Available data
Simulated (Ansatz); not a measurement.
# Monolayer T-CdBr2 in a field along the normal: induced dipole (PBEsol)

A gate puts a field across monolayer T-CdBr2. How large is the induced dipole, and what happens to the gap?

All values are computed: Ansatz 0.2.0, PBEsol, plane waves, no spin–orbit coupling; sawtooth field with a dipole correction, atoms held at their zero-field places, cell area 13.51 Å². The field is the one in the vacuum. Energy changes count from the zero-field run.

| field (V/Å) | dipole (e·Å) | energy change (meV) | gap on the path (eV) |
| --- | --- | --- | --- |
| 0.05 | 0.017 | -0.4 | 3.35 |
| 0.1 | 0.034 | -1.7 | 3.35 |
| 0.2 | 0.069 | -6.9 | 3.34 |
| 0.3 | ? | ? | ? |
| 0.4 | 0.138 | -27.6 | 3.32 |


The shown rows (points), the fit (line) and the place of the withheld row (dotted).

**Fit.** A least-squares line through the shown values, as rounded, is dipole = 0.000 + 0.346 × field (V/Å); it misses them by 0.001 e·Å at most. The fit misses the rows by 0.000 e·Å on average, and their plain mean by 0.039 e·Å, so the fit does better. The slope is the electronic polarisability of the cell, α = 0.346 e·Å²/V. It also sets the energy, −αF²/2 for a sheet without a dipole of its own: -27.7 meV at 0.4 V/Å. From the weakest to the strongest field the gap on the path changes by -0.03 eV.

Assigned task
Copy the entries above exactly, so that each line matches the original.

Written response
Simulated (Ansatz); not a measurement.
# Monolayer T-CdBr2 in a field along the normal: induced dipole (PBEsol)

A gate puts a field across monolayer T-CdBr2. How large is the induced dipole, and what happens to the gap?

All values are computed: Ansatz 0.2.0, PBEsol, plane waves, no spin–orbit coupling; sawtooth field with a dipole correction, atoms held at their zero-field places, cell area 13.51 Å². The field is the one in the vacuum. Energy changes count from the zero-field run.

| field (V/Å) | dipole (e·Å) | energy change (meV) | gap on the path (eV) |
| --- | --- | --- | --- |
| 0.05 | 0.017 | -0.4 | 3.35 |
| 0.1 | 0.034 | -1.7 | 3.35 |
| 0.2 | 0.069 | -6.9 | 3.34 |
| 0.3 | ? | ? | ? |
| 0.4 | 0.138 | -27.6 | 3.32 |


The shown rows (points), the fit (line) and the place of the withheld row (dotted).

**Fit.** A least-squares line through the shown values, as rounded, is dipole = 0.000 + 0.346 × field (V/Å); it misses them by 0.001 e·Å at most. The fit misses the rows by 0.000 e·Å on average, and their plain mean by 0.039 e·Å, so the fit does better. The slope is the electronic polarisability of the cell, α = 0.346 e·Å²/V. It also sets the energy, −αF²/2 for a sheet without a dipole of its own: -27.7 meV at 0.4 V/Å. From the weakest to the strongest field the gap on the path changes by -0.03 eV.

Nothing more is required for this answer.